ASSIGNMENT »
Which lines below fall between the one containing "The structure was" and the one containing "A relaxed structure"? Repeat them exactly, counting both of those lines, and add nothing else.

DATA EXCERPTS »
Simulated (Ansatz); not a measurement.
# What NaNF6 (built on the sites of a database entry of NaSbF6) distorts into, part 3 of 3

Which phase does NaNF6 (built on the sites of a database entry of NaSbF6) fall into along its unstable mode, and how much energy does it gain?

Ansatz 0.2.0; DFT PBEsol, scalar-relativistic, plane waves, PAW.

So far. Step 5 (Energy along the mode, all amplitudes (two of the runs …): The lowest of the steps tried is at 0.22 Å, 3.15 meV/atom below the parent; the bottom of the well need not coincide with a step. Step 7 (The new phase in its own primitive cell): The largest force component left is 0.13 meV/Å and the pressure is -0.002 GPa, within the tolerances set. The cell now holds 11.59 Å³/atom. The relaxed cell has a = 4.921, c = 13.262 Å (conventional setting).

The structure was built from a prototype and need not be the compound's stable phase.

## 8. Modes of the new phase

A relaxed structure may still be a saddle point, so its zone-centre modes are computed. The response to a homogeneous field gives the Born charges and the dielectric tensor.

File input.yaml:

EXERCISE RESPONSE »
The structure was built from a prototype and need not be the compound's stable phase.

## 8. Modes of the new phase

A relaxed structure may still be a saddle point, so its zone-centre modes are computed. The response to a homogeneous field gives the Born charges and the dielectric tensor.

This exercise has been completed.